::::::

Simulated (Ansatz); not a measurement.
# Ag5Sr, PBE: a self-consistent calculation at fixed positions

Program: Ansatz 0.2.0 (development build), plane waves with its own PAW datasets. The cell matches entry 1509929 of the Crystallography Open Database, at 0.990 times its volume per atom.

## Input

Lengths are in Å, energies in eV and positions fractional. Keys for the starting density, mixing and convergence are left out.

::::::

**Brief:** Please transcribe all of the records, keeping every line exactly as it is.

**Task result:**
Simulated (Ansatz); not a measurement.
# Ag5Sr, PBE: a self-consistent calculation at fixed positions

Program: Ansatz 0.2.0 (development build), plane waves with its own PAW datasets. The cell matches entry 1509929 of the Crystallography Open Database, at 0.990 times its volume per atom.

## Input

Lengths are in Å, energies in eV and positions fractional. Keys for the starting density, mixing and convergence are left out.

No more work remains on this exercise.